>>>
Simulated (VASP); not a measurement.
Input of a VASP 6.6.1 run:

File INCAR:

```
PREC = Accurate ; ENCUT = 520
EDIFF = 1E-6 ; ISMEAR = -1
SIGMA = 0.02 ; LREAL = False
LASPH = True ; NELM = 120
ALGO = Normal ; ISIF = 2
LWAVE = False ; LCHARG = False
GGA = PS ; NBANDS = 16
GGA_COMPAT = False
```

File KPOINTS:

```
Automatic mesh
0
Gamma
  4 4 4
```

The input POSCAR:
<<<

Work instruction → When you transcribe the records above, keep every line exactly the same.

Written answer →
Simulated (VASP); not a measurement.
Input of a VASP 6.6.1 run:

File INCAR:

```
PREC = Accurate ; ENCUT = 520
EDIFF = 1E-6 ; ISMEAR = -1
SIGMA = 0.02 ; LREAL = False
LASPH = True ; NELM = 120
ALGO = Normal ; ISIF = 2
LWAVE = False ; LCHARG = False
GGA = PS ; NBANDS = 16
GGA_COMPAT = False
```

File KPOINTS:

```
Automatic mesh
0
Gamma
  4 4 4
```

The input POSCAR:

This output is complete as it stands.